—————

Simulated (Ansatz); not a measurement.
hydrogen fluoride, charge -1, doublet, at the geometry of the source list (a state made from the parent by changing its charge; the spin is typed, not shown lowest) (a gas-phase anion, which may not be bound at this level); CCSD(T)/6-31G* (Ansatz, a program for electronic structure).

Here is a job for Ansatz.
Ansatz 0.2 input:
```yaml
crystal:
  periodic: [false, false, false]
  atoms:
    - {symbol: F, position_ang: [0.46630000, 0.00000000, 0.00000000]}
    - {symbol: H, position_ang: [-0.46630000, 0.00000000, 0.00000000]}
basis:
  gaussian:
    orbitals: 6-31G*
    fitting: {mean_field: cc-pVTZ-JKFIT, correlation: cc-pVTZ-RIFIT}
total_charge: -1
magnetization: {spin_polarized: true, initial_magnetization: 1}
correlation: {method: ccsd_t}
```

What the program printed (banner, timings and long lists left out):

—————

» REQUIRED ACTION:
Extract the data exactly as given.

» SOLUTION:
Simulated (Ansatz); not a measurement.
hydrogen fluoride, charge -1, doublet, at the geometry of the source list (a state made from the parent by changing its charge; the spin is typed, not shown lowest) (a gas-phase anion, which may not be bound at this level); CCSD(T)/6-31G* (Ansatz, a program for electronic structure).

Here is a job for Ansatz.
Ansatz 0.2 input:
```yaml
crystal:
  periodic: [false, false, false]
  atoms:
    - {symbol: F, position_ang: [0.46630000, 0.00000000, 0.00000000]}
    - {symbol: H, position_ang: [-0.46630000, 0.00000000, 0.00000000]}
basis:
  gaussian:
    orbitals: 6-31G*
    fitting: {mean_field: cc-pVTZ-JKFIT, correlation: cc-pVTZ-RIFIT}
total_charge: -1
magnetization: {spin_polarized: true, initial_magnetization: 1}
correlation: {method: ccsd_t}
```

What the program printed (banner, timings and long lists left out):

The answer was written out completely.